▬▬▬▬▬▬
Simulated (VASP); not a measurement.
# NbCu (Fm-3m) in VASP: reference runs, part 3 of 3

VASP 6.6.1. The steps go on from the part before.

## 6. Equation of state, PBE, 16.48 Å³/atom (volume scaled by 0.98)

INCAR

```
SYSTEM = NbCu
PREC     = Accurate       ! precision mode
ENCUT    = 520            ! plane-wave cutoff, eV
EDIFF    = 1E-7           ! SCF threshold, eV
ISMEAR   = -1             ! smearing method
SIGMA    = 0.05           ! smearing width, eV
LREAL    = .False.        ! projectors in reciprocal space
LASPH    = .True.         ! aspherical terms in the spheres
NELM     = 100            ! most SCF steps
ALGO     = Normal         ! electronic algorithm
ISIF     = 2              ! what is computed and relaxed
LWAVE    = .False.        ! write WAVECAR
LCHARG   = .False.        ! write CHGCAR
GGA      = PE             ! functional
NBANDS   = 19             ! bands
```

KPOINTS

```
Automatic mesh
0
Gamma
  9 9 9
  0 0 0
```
▬▬▬▬▬▬

§ **EXERCISE**
All the records above need to be output exactly, with none omitted.

§ **TASK RESULT**
Simulated (VASP); not a measurement.
# NbCu (Fm-3m) in VASP: reference runs, part 3 of 3

VASP 6.6.1. The steps go on from the part before.

## 6. Equation of state, PBE, 16.48 Å³/atom (volume scaled by 0.98)

INCAR

```
SYSTEM = NbCu
PREC     = Accurate       ! precision mode
ENCUT    = 520            ! plane-wave cutoff, eV
EDIFF    = 1E-7           ! SCF threshold, eV
ISMEAR   = -1             ! smearing method
SIGMA    = 0.05           ! smearing width, eV
LREAL    = .False.        ! projectors in reciprocal space
LASPH    = .True.         ! aspherical terms in the spheres
NELM     = 100            ! most SCF steps
ALGO     = Normal         ! electronic algorithm
ISIF     = 2              ! what is computed and relaxed
LWAVE    = .False.        ! write WAVECAR
LCHARG   = .False.        ! write CHGCAR
GGA      = PE             ! functional
NBANDS   = 19             ! bands
```

KPOINTS

```
Automatic mesh
0
Gamma
  9 9 9
  0 0 0
```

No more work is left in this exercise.